Work item –
Transcribe exactly the lines that begin the material and continue through the line containing "Sampling and basis: a". Leave out whatever follows.

Provided material –
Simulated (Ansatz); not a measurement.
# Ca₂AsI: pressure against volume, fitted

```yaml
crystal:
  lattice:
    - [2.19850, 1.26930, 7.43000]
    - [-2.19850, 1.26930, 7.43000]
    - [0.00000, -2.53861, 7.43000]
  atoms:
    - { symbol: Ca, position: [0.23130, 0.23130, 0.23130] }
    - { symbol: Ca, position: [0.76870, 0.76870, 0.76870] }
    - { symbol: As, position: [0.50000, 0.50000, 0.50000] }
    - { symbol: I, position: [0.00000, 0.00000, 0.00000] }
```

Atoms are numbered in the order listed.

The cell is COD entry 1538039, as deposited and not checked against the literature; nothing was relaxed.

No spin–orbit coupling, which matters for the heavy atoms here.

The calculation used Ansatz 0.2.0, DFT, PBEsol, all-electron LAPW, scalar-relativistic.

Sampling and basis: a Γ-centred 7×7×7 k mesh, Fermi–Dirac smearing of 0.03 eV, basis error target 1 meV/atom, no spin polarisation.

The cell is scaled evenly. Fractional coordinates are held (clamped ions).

Exercise output –
Simulated (Ansatz); not a measurement.
# Ca₂AsI: pressure against volume, fitted

```yaml
crystal:
  lattice:
    - [2.19850, 1.26930, 7.43000]
    - [-2.19850, 1.26930, 7.43000]
    - [0.00000, -2.53861, 7.43000]
  atoms:
    - { symbol: Ca, position: [0.23130, 0.23130, 0.23130] }
    - { symbol: Ca, position: [0.76870, 0.76870, 0.76870] }
    - { symbol: As, position: [0.50000, 0.50000, 0.50000] }
    - { symbol: I, position: [0.00000, 0.00000, 0.00000] }
```

Atoms are numbered in the order listed.

The cell is COD entry 1538039, as deposited and not checked against the literature; nothing was relaxed.

No spin–orbit coupling, which matters for the heavy atoms here.

The calculation used Ansatz 0.2.0, DFT, PBEsol, all-electron LAPW, scalar-relativistic.

Sampling and basis: a Γ-centred 7×7×7 k mesh, Fermi–Dirac smearing of 0.03 eV, basis error target 1 meV/atom, no spin polarisation.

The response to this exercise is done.